■ **LISTED ENTRIES**:
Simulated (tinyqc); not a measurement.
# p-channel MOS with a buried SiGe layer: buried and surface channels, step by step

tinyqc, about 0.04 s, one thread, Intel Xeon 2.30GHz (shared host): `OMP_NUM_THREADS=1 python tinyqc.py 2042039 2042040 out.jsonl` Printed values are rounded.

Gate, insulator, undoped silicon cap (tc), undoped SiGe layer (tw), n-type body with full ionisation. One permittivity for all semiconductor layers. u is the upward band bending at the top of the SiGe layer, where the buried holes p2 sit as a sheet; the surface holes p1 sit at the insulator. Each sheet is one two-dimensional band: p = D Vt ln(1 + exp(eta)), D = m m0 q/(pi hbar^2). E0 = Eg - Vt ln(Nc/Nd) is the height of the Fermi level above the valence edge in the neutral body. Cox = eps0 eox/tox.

■ **REQUIRED ACTION**: Once you have read the data above, print all of it again exactly.

■ **YOUR RESPONSE**:
Simulated (tinyqc); not a measurement.
# p-channel MOS with a buried SiGe layer: buried and surface channels, step by step

tinyqc, about 0.04 s, one thread, Intel Xeon 2.30GHz (shared host): `OMP_NUM_THREADS=1 python tinyqc.py 2042039 2042040 out.jsonl` Printed values are rounded.

Gate, insulator, undoped silicon cap (tc), undoped SiGe layer (tw), n-type body with full ionisation. One permittivity for all semiconductor layers. u is the upward band bending at the top of the SiGe layer, where the buried holes p2 sit as a sheet; the surface holes p1 sit at the insulator. Each sheet is one two-dimensional band: p = D Vt ln(1 + exp(eta)), D = m m0 q/(pi hbar^2). E0 = Eg - Vt ln(Nc/Nd) is the height of the Fermi level above the valence edge in the neutral body. Cox = eps0 eox/tox.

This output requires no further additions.